*** Begin section ***

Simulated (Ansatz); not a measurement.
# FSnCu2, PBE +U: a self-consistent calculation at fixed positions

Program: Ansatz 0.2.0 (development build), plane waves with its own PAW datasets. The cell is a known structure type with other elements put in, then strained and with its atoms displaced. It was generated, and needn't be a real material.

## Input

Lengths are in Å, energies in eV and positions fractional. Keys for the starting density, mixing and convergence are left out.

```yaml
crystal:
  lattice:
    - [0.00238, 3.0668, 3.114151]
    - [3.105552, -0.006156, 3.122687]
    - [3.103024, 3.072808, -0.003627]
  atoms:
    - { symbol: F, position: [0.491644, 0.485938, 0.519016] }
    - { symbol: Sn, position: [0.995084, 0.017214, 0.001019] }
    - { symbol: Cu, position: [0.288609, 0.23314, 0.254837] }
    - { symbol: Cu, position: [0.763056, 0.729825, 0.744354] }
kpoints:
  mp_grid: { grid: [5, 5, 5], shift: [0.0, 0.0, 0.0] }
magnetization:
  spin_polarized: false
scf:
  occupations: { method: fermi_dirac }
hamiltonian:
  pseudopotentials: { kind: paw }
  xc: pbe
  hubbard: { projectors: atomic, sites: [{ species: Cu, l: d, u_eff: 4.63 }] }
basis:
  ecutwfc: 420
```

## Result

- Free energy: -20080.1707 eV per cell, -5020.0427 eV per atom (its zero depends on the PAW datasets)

*** End section ***

§ **WORK INSTRUCTION**: The data are to be transcribed in full, exactly as given.

§ **TASK SOLUTION**:
Simulated (Ansatz); not a measurement.
# FSnCu2, PBE +U: a self-consistent calculation at fixed positions

Program: Ansatz 0.2.0 (development build), plane waves with its own PAW datasets. The cell is a known structure type with other elements put in, then strained and with its atoms displaced. It was generated, and needn't be a real material.

## Input

Lengths are in Å, energies in eV and positions fractional. Keys for the starting density, mixing and convergence are left out.

```yaml
crystal:
  lattice:
    - [0.00238, 3.0668, 3.114151]
    - [3.105552, -0.006156, 3.122687]
    - [3.103024, 3.072808, -0.003627]
  atoms:
    - { symbol: F, position: [0.491644, 0.485938, 0.519016] }
    - { symbol: Sn, position: [0.995084, 0.017214, 0.001019] }
    - { symbol: Cu, position: [0.288609, 0.23314, 0.254837] }
    - { symbol: Cu, position: [0.763056, 0.729825, 0.744354] }
kpoints:
  mp_grid: { grid: [5, 5, 5], shift: [0.0, 0.0, 0.0] }
magnetization:
  spin_polarized: false
scf:
  occupations: { method: fermi_dirac }
hamiltonian:
  pseudopotentials: { kind: paw }
  xc: pbe
  hubbard: { projectors: atomic, sites: [{ species: Cu, l: d, u_eff: 4.63 }] }
basis:
  ecutwfc: 420
```

## Result

- Free energy: -20080.1707 eV per cell, -5020.0427 eV per atom (its zero depends on the PAW datasets)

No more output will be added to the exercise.